#### Work item:
What you return must be an exact copy of the lines in the listing below between the line holding "Single-point calculation of VP2" and the line holding "The structure was", inclusive, and nothing more.

#### Dataset content:
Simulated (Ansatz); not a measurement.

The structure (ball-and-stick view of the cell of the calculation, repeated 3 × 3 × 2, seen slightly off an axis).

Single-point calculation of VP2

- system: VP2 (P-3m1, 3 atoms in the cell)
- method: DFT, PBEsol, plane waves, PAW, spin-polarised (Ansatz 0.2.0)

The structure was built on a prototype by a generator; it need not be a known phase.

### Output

#### Your response:
Single-point calculation of VP2

- system: VP2 (P-3m1, 3 atoms in the cell)
- method: DFT, PBEsol, plane waves, PAW, spin-polarised (Ansatz 0.2.0)

The structure was built on a prototype by a generator; it need not be a known phase.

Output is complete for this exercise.